- [Assignment]
Locate the line bearing "Level of theory: PBE" in the material below, then reproduce it and each following line up to and including the line bearing "Slab: 6 atoms, 6.6".

- [Extracted data]
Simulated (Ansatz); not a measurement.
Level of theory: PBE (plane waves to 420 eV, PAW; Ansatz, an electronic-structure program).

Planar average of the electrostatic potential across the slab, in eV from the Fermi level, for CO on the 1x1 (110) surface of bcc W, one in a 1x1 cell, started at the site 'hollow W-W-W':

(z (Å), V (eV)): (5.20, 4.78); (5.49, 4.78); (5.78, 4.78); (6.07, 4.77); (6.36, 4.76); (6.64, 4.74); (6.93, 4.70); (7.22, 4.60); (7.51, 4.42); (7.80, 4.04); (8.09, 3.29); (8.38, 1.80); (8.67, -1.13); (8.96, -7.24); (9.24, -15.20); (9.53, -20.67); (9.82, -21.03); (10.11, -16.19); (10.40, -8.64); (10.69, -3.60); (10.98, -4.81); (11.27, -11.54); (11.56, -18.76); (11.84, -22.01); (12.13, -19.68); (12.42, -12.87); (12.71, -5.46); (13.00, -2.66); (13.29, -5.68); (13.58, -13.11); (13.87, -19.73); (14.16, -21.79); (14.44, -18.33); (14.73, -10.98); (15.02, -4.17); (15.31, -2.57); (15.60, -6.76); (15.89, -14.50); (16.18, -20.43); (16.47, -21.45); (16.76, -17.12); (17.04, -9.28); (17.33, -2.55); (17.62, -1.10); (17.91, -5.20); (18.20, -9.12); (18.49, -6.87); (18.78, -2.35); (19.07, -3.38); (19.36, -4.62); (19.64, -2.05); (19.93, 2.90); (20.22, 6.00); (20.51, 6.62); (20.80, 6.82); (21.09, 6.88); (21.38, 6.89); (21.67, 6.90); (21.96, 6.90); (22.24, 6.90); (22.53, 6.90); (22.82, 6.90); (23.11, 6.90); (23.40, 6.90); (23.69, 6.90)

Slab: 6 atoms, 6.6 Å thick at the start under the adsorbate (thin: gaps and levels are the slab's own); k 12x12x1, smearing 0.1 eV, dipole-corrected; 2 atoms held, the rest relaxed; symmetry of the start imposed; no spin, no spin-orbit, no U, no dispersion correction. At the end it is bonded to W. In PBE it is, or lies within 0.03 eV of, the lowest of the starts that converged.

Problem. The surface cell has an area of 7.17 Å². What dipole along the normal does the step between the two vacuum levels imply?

- [Exercise response]
Level of theory: PBE (plane waves to 420 eV, PAW; Ansatz, an electronic-structure program).

Planar average of the electrostatic potential across the slab, in eV from the Fermi level, for CO on the 1x1 (110) surface of bcc W, one in a 1x1 cell, started at the site 'hollow W-W-W':

(z (Å), V (eV)): (5.20, 4.78); (5.49, 4.78); (5.78, 4.78); (6.07, 4.77); (6.36, 4.76); (6.64, 4.74); (6.93, 4.70); (7.22, 4.60); (7.51, 4.42); (7.80, 4.04); (8.09, 3.29); (8.38, 1.80); (8.67, -1.13); (8.96, -7.24); (9.24, -15.20); (9.53, -20.67); (9.82, -21.03); (10.11, -16.19); (10.40, -8.64); (10.69, -3.60); (10.98, -4.81); (11.27, -11.54); (11.56, -18.76); (11.84, -22.01); (12.13, -19.68); (12.42, -12.87); (12.71, -5.46); (13.00, -2.66); (13.29, -5.68); (13.58, -13.11); (13.87, -19.73); (14.16, -21.79); (14.44, -18.33); (14.73, -10.98); (15.02, -4.17); (15.31, -2.57); (15.60, -6.76); (15.89, -14.50); (16.18, -20.43); (16.47, -21.45); (16.76, -17.12); (17.04, -9.28); (17.33, -2.55); (17.62, -1.10); (17.91, -5.20); (18.20, -9.12); (18.49, -6.87); (18.78, -2.35); (19.07, -3.38); (19.36, -4.62); (19.64, -2.05); (19.93, 2.90); (20.22, 6.00); (20.51, 6.62); (20.80, 6.82); (21.09, 6.88); (21.38, 6.89); (21.67, 6.90); (21.96, 6.90); (22.24, 6.90); (22.53, 6.90); (22.82, 6.90); (23.11, 6.90); (23.40, 6.90); (23.69, 6.90)

Slab: 6 atoms, 6.6 Å thick at the start under the adsorbate (thin: gaps and levels are the slab's own); k 12x12x1, smearing 0.1 eV, dipole-corrected; 2 atoms held, the rest relaxed; symmetry of the start imposed; no spin, no spin-orbit, no U, no dispersion correction. At the end it is bonded to W. In PBE it is, or lies within 0.03 eV of, the lowest of the starts that converged.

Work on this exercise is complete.